> **Source information**:
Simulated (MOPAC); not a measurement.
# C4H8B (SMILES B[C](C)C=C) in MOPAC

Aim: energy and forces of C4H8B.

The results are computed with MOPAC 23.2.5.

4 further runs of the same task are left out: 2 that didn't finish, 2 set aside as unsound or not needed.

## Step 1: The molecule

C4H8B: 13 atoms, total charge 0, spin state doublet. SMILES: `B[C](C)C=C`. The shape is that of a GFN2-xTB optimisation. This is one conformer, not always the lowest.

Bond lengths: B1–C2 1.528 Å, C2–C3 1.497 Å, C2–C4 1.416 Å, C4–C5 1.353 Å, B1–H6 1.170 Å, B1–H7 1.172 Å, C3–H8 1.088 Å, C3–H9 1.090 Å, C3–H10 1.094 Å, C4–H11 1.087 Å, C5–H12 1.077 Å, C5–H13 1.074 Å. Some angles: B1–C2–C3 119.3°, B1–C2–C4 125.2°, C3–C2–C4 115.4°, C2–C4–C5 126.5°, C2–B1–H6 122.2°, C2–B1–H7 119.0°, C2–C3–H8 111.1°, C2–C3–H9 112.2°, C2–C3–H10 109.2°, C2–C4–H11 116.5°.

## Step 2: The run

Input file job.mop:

> **Work order**: Write out the records above exactly as given.

> **Exercise result**:
Simulated (MOPAC); not a measurement.
# C4H8B (SMILES B[C](C)C=C) in MOPAC

Aim: energy and forces of C4H8B.

The results are computed with MOPAC 23.2.5.

4 further runs of the same task are left out: 2 that didn't finish, 2 set aside as unsound or not needed.

## Step 1: The molecule

C4H8B: 13 atoms, total charge 0, spin state doublet. SMILES: `B[C](C)C=C`. The shape is that of a GFN2-xTB optimisation. This is one conformer, not always the lowest.

Bond lengths: B1–C2 1.528 Å, C2–C3 1.497 Å, C2–C4 1.416 Å, C4–C5 1.353 Å, B1–H6 1.170 Å, B1–H7 1.172 Å, C3–H8 1.088 Å, C3–H9 1.090 Å, C3–H10 1.094 Å, C4–H11 1.087 Å, C5–H12 1.077 Å, C5–H13 1.074 Å. Some angles: B1–C2–C3 119.3°, B1–C2–C4 125.2°, C3–C2–C4 115.4°, C2–C4–C5 126.5°, C2–B1–H6 122.2°, C2–B1–H7 119.0°, C2–C3–H8 111.1°, C2–C3–H9 112.2°, C2–C3–H10 109.2°, C2–C4–H11 116.5°.

## Step 2: The run

Input file job.mop:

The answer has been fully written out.